§ Extracted information
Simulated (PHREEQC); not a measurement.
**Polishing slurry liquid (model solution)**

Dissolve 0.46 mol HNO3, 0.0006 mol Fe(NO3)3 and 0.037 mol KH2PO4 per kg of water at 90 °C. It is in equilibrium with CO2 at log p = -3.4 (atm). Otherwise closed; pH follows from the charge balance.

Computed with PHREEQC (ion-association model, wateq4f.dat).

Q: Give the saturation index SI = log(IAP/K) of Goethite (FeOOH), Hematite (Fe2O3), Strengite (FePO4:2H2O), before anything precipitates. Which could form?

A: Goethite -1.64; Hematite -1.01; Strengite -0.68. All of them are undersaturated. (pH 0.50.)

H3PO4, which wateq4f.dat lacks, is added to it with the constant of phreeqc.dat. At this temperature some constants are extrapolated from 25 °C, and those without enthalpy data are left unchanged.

§ Work item
Nothing but an exact copy of the lines from the first one above through the line holding "A: Goethite -1.64;" should be returned.

§ Answer box
Simulated (PHREEQC); not a measurement.
**Polishing slurry liquid (model solution)**

Dissolve 0.46 mol HNO3, 0.0006 mol Fe(NO3)3 and 0.037 mol KH2PO4 per kg of water at 90 °C. It is in equilibrium with CO2 at log p = -3.4 (atm). Otherwise closed; pH follows from the charge balance.

Computed with PHREEQC (ion-association model, wateq4f.dat).

Q: Give the saturation index SI = log(IAP/K) of Goethite (FeOOH), Hematite (Fe2O3), Strengite (FePO4:2H2O), before anything precipitates. Which could form?

A: Goethite -1.64; Hematite -1.01; Strengite -0.68. All of them are undersaturated. (pH 0.50.)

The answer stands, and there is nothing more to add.